Could you reproduce the lines below from the one with "Pressure: 0.3 GPa" through the one with "at 3.08 eV)"? Keep both ends and add nothing.

Given entries Start Marker
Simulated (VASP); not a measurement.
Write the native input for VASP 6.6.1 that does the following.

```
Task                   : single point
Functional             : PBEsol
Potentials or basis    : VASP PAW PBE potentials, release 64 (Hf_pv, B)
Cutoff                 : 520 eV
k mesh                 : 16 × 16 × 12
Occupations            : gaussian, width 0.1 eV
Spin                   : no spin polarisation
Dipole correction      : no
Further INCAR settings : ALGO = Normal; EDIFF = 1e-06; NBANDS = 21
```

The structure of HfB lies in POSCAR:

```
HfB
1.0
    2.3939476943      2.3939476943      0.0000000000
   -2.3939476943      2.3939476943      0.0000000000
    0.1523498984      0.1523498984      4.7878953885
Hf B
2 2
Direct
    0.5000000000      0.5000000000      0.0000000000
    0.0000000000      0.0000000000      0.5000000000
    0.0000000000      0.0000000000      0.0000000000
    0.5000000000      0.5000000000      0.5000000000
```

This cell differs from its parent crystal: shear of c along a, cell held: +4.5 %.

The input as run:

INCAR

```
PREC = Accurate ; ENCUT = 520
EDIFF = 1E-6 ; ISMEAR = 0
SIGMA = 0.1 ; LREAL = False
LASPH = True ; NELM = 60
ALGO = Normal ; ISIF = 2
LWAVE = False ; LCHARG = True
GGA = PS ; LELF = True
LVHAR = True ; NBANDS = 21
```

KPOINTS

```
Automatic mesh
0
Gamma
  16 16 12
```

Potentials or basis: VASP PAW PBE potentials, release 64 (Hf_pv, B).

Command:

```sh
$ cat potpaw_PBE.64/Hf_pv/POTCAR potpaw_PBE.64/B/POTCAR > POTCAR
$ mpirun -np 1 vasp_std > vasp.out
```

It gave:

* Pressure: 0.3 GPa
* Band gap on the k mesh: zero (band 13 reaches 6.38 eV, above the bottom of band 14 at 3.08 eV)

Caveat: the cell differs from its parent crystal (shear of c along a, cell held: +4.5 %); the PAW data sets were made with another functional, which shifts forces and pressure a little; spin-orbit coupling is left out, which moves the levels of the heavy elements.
Given entries End Marker

Response -
* Pressure: 0.3 GPa
* Band gap on the k mesh: zero (band 13 reaches 6.38 eV, above the bottom of band 14 at 3.08 eV)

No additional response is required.